**EXTRACTED ENTRIES**
• • • • •

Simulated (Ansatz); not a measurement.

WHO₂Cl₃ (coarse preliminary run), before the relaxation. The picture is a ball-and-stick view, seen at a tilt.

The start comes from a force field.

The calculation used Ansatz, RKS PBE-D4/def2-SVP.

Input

• • • • •

**ASSIGNED TASK**
Please transcribe the listing in full. Keep each line exact.

**PROBLEM SOLUTION**
Simulated (Ansatz); not a measurement.

WHO₂Cl₃ (coarse preliminary run), before the relaxation. The picture is a ball-and-stick view, seen at a tilt.

The start comes from a force field.

The calculation used Ansatz, RKS PBE-D4/def2-SVP.

Input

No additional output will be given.